EXERCISE
Each of the records below must be reproduced verbatim.

DATASET RECORDS
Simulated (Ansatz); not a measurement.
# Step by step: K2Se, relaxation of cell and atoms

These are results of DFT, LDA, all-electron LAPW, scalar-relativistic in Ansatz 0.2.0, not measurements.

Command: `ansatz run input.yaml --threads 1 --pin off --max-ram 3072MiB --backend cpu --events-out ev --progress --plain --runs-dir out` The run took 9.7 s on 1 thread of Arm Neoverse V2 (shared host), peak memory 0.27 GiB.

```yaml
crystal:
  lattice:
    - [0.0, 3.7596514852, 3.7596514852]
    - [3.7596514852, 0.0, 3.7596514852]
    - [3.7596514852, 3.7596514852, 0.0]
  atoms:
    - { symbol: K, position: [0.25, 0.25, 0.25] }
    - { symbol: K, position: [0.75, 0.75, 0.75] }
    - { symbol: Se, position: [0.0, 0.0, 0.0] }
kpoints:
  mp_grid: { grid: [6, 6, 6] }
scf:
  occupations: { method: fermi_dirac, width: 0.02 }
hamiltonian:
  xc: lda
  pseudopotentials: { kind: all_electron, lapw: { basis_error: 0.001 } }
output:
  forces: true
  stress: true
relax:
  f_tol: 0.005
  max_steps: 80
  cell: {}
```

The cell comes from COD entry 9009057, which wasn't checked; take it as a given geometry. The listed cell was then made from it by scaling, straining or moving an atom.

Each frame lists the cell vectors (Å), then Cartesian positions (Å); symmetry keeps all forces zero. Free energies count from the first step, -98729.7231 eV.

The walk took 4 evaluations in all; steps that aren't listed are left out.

TASK RESPONSE
Simulated (Ansatz); not a measurement.
# Step by step: K2Se, relaxation of cell and atoms

These are results of DFT, LDA, all-electron LAPW, scalar-relativistic in Ansatz 0.2.0, not measurements.

Command: `ansatz run input.yaml --threads 1 --pin off --max-ram 3072MiB --backend cpu --events-out ev --progress --plain --runs-dir out` The run took 9.7 s on 1 thread of Arm Neoverse V2 (shared host), peak memory 0.27 GiB.

```yaml
crystal:
  lattice:
    - [0.0, 3.7596514852, 3.7596514852]
    - [3.7596514852, 0.0, 3.7596514852]
    - [3.7596514852, 3.7596514852, 0.0]
  atoms:
    - { symbol: K, position: [0.25, 0.25, 0.25] }
    - { symbol: K, position: [0.75, 0.75, 0.75] }
    - { symbol: Se, position: [0.0, 0.0, 0.0] }
kpoints:
  mp_grid: { grid: [6, 6, 6] }
scf:
  occupations: { method: fermi_dirac, width: 0.02 }
hamiltonian:
  xc: lda
  pseudopotentials: { kind: all_electron, lapw: { basis_error: 0.001 } }
output:
  forces: true
  stress: true
relax:
  f_tol: 0.005
  max_steps: 80
  cell: {}
```

The cell comes from COD entry 9009057, which wasn't checked; take it as a given geometry. The listed cell was then made from it by scaling, straining or moving an atom.

Each frame lists the cell vectors (Å), then Cartesian positions (Å); symmetry keeps all forces zero. Free energies count from the first step, -98729.7231 eV.

The walk took 4 evaluations in all; steps that aren't listed are left out.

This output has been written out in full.